WORK TASK |
Set down the entries once more, exactly as given.

INPUT DATA |
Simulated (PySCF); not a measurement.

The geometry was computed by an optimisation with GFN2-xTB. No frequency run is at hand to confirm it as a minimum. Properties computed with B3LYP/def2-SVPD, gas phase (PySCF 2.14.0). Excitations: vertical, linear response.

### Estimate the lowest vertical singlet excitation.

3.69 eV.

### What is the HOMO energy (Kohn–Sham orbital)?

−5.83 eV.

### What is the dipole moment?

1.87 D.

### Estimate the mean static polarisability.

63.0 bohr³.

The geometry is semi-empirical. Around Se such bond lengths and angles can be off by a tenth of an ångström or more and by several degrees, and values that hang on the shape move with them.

WRITTEN ANSWER |
Simulated (PySCF); not a measurement.

The geometry was computed by an optimisation with GFN2-xTB. No frequency run is at hand to confirm it as a minimum. Properties computed with B3LYP/def2-SVPD, gas phase (PySCF 2.14.0). Excitations: vertical, linear response.

### Estimate the lowest vertical singlet excitation.

3.69 eV.

### What is the HOMO energy (Kohn–Sham orbital)?

−5.83 eV.

### What is the dipole moment?

1.87 D.

### Estimate the mean static polarisability.

63.0 bohr³.

The geometry is semi-empirical. Around Se such bond lengths and angles can be off by a tenth of an ångström or more and by several degrees, and values that hang on the shape move with them.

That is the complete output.